**Material shown:**
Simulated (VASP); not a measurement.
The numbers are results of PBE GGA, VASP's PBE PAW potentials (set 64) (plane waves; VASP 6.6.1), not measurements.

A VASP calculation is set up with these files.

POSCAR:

**Action item:** The records above are to be given again in full, word for word.

**Exercise answer:**
Simulated (VASP); not a measurement.
The numbers are results of PBE GGA, VASP's PBE PAW potentials (set 64) (plane waves; VASP 6.6.1), not measurements.

A VASP calculation is set up with these files.

POSCAR:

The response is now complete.